**Brief**:
All of the data below needs to be set down again, exactly as shown.

**Extracted data**:
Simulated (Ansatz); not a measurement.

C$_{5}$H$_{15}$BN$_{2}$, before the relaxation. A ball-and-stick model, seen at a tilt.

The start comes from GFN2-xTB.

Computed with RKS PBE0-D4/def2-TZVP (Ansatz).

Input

**Response area**:
Simulated (Ansatz); not a measurement.

C$_{5}$H$_{15}$BN$_{2}$, before the relaxation. A ball-and-stick model, seen at a tilt.

The start comes from GFN2-xTB.

Computed with RKS PBE0-D4/def2-TZVP (Ansatz).

Input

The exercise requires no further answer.